= TASK ITEM =
Would you print the whole listing again, word for word?

= EXERCISE DATA =
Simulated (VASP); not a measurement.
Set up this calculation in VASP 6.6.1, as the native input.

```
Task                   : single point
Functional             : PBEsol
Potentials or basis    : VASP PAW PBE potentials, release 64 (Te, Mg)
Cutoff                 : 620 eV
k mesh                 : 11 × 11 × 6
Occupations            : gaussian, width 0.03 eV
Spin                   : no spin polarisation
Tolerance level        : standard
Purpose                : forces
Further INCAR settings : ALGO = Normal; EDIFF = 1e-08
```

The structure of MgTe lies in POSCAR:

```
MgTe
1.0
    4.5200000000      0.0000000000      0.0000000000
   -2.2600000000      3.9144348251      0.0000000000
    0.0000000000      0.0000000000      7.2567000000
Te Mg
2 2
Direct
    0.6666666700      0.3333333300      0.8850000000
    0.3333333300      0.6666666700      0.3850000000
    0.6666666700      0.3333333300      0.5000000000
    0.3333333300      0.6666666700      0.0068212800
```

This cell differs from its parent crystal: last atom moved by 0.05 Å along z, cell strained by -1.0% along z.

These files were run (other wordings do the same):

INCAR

= WRITTEN SOLUTION =
Simulated (VASP); not a measurement.
Set up this calculation in VASP 6.6.1, as the native input.

```
Task                   : single point
Functional             : PBEsol
Potentials or basis    : VASP PAW PBE potentials, release 64 (Te, Mg)
Cutoff                 : 620 eV
k mesh                 : 11 × 11 × 6
Occupations            : gaussian, width 0.03 eV
Spin                   : no spin polarisation
Tolerance level        : standard
Purpose                : forces
Further INCAR settings : ALGO = Normal; EDIFF = 1e-08
```

The structure of MgTe lies in POSCAR:

```
MgTe
1.0
    4.5200000000      0.0000000000      0.0000000000
   -2.2600000000      3.9144348251      0.0000000000
    0.0000000000      0.0000000000      7.2567000000
Te Mg
2 2
Direct
    0.6666666700      0.3333333300      0.8850000000
    0.3333333300      0.6666666700      0.3850000000
    0.6666666700      0.3333333300      0.5000000000
    0.3333333300      0.6666666700      0.0068212800
```

This cell differs from its parent crystal: last atom moved by 0.05 Å along z, cell strained by -1.0% along z.

These files were run (other wordings do the same):

INCAR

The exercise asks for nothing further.